Start of Block
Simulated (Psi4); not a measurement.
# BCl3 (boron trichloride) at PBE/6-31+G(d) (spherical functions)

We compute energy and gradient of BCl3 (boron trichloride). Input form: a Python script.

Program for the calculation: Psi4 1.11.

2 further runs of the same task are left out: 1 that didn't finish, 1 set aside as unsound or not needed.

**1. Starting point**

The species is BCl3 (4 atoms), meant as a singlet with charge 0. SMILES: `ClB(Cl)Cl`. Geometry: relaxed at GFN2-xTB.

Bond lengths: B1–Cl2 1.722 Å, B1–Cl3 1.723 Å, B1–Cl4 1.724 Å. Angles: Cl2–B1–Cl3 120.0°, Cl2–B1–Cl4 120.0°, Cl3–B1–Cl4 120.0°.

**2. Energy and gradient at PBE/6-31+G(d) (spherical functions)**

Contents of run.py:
End of Block

**Brief:** Please output the complete data exactly.

**Task answer:**
Simulated (Psi4); not a measurement.
# BCl3 (boron trichloride) at PBE/6-31+G(d) (spherical functions)

We compute energy and gradient of BCl3 (boron trichloride). Input form: a Python script.

Program for the calculation: Psi4 1.11.

2 further runs of the same task are left out: 1 that didn't finish, 1 set aside as unsound or not needed.

**1. Starting point**

The species is BCl3 (4 atoms), meant as a singlet with charge 0. SMILES: `ClB(Cl)Cl`. Geometry: relaxed at GFN2-xTB.

Bond lengths: B1–Cl2 1.722 Å, B1–Cl3 1.723 Å, B1–Cl4 1.724 Å. Angles: Cl2–B1–Cl3 120.0°, Cl2–B1–Cl4 120.0°, Cl3–B1–Cl4 120.0°.

**2. Energy and gradient at PBE/6-31+G(d) (spherical functions)**

Contents of run.py:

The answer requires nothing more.